## [ACTION ITEM]
Please copy, character for character, each line from the beginning of the listing to the line containing "Task: Which space", including both.

## [EXTRACTED MATERIAL]
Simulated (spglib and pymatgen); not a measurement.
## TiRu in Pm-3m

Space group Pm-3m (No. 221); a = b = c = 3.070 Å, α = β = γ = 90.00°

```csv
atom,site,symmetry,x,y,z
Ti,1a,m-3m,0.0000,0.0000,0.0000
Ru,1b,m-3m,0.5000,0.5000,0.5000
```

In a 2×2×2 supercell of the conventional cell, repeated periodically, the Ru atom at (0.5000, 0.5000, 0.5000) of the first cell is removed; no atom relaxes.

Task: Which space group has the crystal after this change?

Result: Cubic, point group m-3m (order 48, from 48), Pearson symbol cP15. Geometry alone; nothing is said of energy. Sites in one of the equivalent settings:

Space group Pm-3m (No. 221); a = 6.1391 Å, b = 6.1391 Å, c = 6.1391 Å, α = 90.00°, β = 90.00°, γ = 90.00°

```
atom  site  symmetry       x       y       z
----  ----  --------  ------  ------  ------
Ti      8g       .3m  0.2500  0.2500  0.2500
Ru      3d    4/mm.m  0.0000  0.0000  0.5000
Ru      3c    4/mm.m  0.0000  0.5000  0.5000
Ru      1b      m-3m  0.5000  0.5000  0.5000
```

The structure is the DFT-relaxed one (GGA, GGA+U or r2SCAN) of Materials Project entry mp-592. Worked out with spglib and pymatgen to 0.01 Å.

## [TASK RESULT]
Simulated (spglib and pymatgen); not a measurement.
## TiRu in Pm-3m

Space group Pm-3m (No. 221); a = b = c = 3.070 Å, α = β = γ = 90.00°

```csv
atom,site,symmetry,x,y,z
Ti,1a,m-3m,0.0000,0.0000,0.0000
Ru,1b,m-3m,0.5000,0.5000,0.5000
```

In a 2×2×2 supercell of the conventional cell, repeated periodically, the Ru atom at (0.5000, 0.5000, 0.5000) of the first cell is removed; no atom relaxes.

Task: Which space group has the crystal after this change?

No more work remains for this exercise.